Information supplied START

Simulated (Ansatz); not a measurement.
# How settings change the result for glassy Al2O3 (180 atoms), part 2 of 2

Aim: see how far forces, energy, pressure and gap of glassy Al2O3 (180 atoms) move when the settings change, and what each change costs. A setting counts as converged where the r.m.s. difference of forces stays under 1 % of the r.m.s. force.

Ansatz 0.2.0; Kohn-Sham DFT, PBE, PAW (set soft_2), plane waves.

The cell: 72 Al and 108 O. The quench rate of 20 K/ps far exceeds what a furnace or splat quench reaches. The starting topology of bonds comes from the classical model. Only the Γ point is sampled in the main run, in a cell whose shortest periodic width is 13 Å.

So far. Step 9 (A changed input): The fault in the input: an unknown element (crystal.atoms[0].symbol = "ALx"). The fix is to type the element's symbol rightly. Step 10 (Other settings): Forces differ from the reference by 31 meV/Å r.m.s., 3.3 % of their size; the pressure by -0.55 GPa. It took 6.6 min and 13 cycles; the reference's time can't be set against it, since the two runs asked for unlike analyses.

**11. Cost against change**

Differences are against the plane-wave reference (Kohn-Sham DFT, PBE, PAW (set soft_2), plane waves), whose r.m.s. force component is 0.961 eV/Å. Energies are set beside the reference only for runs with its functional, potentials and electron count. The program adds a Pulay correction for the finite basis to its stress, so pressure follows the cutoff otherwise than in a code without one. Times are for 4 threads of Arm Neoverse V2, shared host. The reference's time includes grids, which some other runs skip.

Information supplied END

(Work instruction)
Print exactly, and only, the lines beginning at the top of the listing and ending at the line with "Cost against change**".

(Exercise response)
Simulated (Ansatz); not a measurement.
# How settings change the result for glassy Al2O3 (180 atoms), part 2 of 2

Aim: see how far forces, energy, pressure and gap of glassy Al2O3 (180 atoms) move when the settings change, and what each change costs. A setting counts as converged where the r.m.s. difference of forces stays under 1 % of the r.m.s. force.

Ansatz 0.2.0; Kohn-Sham DFT, PBE, PAW (set soft_2), plane waves.

The cell: 72 Al and 108 O. The quench rate of 20 K/ps far exceeds what a furnace or splat quench reaches. The starting topology of bonds comes from the classical model. Only the Γ point is sampled in the main run, in a cell whose shortest periodic width is 13 Å.

So far. Step 9 (A changed input): The fault in the input: an unknown element (crystal.atoms[0].symbol = "ALx"). The fix is to type the element's symbol rightly. Step 10 (Other settings): Forces differ from the reference by 31 meV/Å r.m.s., 3.3 % of their size; the pressure by -0.55 GPa. It took 6.6 min and 13 cycles; the reference's time can't be set against it, since the two runs asked for unlike analyses.

**11. Cost against change**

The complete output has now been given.